_ACTION ITEM_
I would like every record printed again, exactly as shown.

_ENTRIES SHOWN_

•••

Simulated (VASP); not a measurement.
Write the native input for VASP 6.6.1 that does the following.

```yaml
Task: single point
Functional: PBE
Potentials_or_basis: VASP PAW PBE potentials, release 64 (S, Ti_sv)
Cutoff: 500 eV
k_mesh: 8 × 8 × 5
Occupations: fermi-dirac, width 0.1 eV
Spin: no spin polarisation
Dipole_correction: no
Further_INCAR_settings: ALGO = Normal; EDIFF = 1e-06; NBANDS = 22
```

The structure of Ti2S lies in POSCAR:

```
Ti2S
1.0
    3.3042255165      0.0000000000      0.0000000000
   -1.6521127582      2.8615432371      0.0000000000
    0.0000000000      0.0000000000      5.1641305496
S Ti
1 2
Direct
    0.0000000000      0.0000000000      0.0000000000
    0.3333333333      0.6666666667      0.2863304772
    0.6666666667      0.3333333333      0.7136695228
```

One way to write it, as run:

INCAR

•••

_TASK SOLUTION_
Simulated (VASP); not a measurement.
Write the native input for VASP 6.6.1 that does the following.

```yaml
Task: single point
Functional: PBE
Potentials_or_basis: VASP PAW PBE potentials, release 64 (S, Ti_sv)
Cutoff: 500 eV
k_mesh: 8 × 8 × 5
Occupations: fermi-dirac, width 0.1 eV
Spin: no spin polarisation
Dipole_correction: no
Further_INCAR_settings: ALGO = Normal; EDIFF = 1e-06; NBANDS = 22
```

The structure of Ti2S lies in POSCAR:

```
Ti2S
1.0
    3.3042255165      0.0000000000      0.0000000000
   -1.6521127582      2.8615432371      0.0000000000
    0.0000000000      0.0000000000      5.1641305496
S Ti
1 2
Direct
    0.0000000000      0.0000000000      0.0000000000
    0.3333333333      0.6666666667      0.2863304772
    0.6666666667      0.3333333333      0.7136695228
```

One way to write it, as run:

INCAR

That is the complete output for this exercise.